* _Exercise_
Your output should be every line below, copied exactly.

* _Record excerpts_
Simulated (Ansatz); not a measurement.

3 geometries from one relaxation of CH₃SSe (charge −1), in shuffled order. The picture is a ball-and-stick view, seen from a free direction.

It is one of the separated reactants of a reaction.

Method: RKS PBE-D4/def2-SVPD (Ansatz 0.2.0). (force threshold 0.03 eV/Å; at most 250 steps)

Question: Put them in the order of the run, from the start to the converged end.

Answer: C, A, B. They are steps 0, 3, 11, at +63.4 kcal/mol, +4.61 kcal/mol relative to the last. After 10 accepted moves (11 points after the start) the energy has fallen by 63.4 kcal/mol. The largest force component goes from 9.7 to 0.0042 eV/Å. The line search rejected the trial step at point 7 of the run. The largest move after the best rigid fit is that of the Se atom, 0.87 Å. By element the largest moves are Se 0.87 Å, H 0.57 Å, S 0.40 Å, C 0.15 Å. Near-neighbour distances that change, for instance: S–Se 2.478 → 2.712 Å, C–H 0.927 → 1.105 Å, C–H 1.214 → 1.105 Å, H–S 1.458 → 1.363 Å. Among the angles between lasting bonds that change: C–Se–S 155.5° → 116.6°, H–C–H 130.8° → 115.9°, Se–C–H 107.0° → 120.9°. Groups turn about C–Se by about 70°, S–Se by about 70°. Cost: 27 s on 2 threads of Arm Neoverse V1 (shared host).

* _Written solution_
Simulated (Ansatz); not a measurement.

3 geometries from one relaxation of CH₃SSe (charge −1), in shuffled order. The picture is a ball-and-stick view, seen from a free direction.

It is one of the separated reactants of a reaction.

Method: RKS PBE-D4/def2-SVPD (Ansatz 0.2.0). (force threshold 0.03 eV/Å; at most 250 steps)

Question: Put them in the order of the run, from the start to the converged end.

Answer: C, A, B. They are steps 0, 3, 11, at +63.4 kcal/mol, +4.61 kcal/mol relative to the last. After 10 accepted moves (11 points after the start) the energy has fallen by 63.4 kcal/mol. The largest force component goes from 9.7 to 0.0042 eV/Å. The line search rejected the trial step at point 7 of the run. The largest move after the best rigid fit is that of the Se atom, 0.87 Å. By element the largest moves are Se 0.87 Å, H 0.57 Å, S 0.40 Å, C 0.15 Å. Near-neighbour distances that change, for instance: S–Se 2.478 → 2.712 Å, C–H 0.927 → 1.105 Å, C–H 1.214 → 1.105 Å, H–S 1.458 → 1.363 Å. Among the angles between lasting bonds that change: C–Se–S 155.5° → 116.6°, H–C–H 130.8° → 115.9°, Se–C–H 107.0° → 120.9°. Groups turn about C–Se by about 70°, S–Se by about 70°. Cost: 27 s on 2 threads of Arm Neoverse V1 (shared host).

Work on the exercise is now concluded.